_DATASET RECORDS_.
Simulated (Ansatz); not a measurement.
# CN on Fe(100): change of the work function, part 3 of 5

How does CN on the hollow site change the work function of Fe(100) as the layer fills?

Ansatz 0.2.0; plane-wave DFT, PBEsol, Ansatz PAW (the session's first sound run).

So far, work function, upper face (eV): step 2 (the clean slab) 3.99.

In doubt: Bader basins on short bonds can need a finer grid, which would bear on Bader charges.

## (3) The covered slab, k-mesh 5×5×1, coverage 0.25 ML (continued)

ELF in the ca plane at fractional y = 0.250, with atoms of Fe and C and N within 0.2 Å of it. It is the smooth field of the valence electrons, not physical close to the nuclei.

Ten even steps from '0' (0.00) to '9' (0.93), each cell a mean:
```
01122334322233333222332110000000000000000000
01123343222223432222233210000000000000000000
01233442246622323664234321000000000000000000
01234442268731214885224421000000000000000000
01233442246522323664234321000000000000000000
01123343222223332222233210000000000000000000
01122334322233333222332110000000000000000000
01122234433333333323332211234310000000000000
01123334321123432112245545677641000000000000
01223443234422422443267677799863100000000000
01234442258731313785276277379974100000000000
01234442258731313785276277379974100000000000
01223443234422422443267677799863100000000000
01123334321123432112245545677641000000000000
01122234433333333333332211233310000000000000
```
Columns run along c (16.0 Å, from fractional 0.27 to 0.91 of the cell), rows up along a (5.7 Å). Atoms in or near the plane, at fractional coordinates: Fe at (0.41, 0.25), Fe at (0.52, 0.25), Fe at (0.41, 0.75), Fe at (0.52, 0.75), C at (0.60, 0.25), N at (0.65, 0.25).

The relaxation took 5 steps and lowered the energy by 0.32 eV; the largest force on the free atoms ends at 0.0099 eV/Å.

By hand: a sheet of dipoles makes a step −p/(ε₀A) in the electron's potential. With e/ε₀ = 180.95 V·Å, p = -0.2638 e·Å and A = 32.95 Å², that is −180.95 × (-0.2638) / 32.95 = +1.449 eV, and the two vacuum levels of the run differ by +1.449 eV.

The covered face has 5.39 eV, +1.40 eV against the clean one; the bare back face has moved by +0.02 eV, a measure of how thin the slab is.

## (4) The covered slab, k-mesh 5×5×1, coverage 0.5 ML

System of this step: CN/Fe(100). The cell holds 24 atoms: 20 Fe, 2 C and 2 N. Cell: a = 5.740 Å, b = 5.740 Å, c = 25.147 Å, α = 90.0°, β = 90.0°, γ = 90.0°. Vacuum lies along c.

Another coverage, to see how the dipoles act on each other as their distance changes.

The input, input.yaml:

_REQUIREMENT_. All that is wanted is the stretch of lines above from the one containing "Ansatz 0.2.0; plane-wave" through the one containing "In doubt: Bader", duplicated exactly.

_RESPONSE BOX_.
Ansatz 0.2.0; plane-wave DFT, PBEsol, Ansatz PAW (the session's first sound run).

So far, work function, upper face (eV): step 2 (the clean slab) 3.99.

In doubt: Bader basins on short bonds can need a finer grid, which would bear on Bader charges.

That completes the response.